▸ LISTED RECORDS:
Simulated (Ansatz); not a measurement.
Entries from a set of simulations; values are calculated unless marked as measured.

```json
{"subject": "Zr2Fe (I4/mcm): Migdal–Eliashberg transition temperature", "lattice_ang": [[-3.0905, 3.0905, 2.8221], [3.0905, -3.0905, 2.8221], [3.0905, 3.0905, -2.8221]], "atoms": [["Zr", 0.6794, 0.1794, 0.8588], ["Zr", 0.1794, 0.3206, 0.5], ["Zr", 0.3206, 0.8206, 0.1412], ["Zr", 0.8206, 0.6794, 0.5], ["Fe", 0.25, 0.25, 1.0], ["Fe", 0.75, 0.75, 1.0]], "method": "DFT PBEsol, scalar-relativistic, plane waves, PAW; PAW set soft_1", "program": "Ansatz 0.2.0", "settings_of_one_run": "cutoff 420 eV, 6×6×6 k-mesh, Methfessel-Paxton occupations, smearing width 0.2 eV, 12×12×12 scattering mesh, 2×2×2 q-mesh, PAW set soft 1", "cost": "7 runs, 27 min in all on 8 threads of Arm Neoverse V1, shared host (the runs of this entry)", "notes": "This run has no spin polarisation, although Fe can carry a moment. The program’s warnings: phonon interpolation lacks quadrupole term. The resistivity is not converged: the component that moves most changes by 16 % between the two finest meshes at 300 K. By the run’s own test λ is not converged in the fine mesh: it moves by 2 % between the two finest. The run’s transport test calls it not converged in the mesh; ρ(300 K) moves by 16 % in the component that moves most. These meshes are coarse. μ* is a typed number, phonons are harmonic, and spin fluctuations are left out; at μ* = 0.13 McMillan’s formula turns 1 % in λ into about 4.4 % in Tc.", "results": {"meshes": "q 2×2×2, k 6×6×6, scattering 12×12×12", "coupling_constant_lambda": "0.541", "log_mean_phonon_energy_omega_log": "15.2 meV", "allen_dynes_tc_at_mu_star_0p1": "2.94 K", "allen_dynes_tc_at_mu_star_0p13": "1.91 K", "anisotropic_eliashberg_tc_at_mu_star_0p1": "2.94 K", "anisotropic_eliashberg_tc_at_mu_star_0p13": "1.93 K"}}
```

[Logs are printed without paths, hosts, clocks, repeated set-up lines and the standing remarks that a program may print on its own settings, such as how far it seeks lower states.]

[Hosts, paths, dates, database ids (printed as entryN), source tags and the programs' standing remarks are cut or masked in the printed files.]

▸ WORK REQUEST: Only the lines from the start of the material through the line bearing "[Logs are printed" are needed, restated exactly, with both end lines included.

▸ EXPECTED ANSWER:
Simulated (Ansatz); not a measurement.
Entries from a set of simulations; values are calculated unless marked as measured.

```json
{"subject": "Zr2Fe (I4/mcm): Migdal–Eliashberg transition temperature", "lattice_ang": [[-3.0905, 3.0905, 2.8221], [3.0905, -3.0905, 2.8221], [3.0905, 3.0905, -2.8221]], "atoms": [["Zr", 0.6794, 0.1794, 0.8588], ["Zr", 0.1794, 0.3206, 0.5], ["Zr", 0.3206, 0.8206, 0.1412], ["Zr", 0.8206, 0.6794, 0.5], ["Fe", 0.25, 0.25, 1.0], ["Fe", 0.75, 0.75, 1.0]], "method": "DFT PBEsol, scalar-relativistic, plane waves, PAW; PAW set soft_1", "program": "Ansatz 0.2.0", "settings_of_one_run": "cutoff 420 eV, 6×6×6 k-mesh, Methfessel-Paxton occupations, smearing width 0.2 eV, 12×12×12 scattering mesh, 2×2×2 q-mesh, PAW set soft 1", "cost": "7 runs, 27 min in all on 8 threads of Arm Neoverse V1, shared host (the runs of this entry)", "notes": "This run has no spin polarisation, although Fe can carry a moment. The program’s warnings: phonon interpolation lacks quadrupole term. The resistivity is not converged: the component that moves most changes by 16 % between the two finest meshes at 300 K. By the run’s own test λ is not converged in the fine mesh: it moves by 2 % between the two finest. The run’s transport test calls it not converged in the mesh; ρ(300 K) moves by 16 % in the component that moves most. These meshes are coarse. μ* is a typed number, phonons are harmonic, and spin fluctuations are left out; at μ* = 0.13 McMillan’s formula turns 1 % in λ into about 4.4 % in Tc.", "results": {"meshes": "q 2×2×2, k 6×6×6, scattering 12×12×12", "coupling_constant_lambda": "0.541", "log_mean_phonon_energy_omega_log": "15.2 meV", "allen_dynes_tc_at_mu_star_0p1": "2.94 K", "allen_dynes_tc_at_mu_star_0p13": "1.91 K", "anisotropic_eliashberg_tc_at_mu_star_0p1": "2.94 K", "anisotropic_eliashberg_tc_at_mu_star_0p13": "1.93 K"}}
```

[Logs are printed without paths, hosts, clocks, repeated set-up lines and the standing remarks that a program may print on its own settings, such as how far it seeks lower states.]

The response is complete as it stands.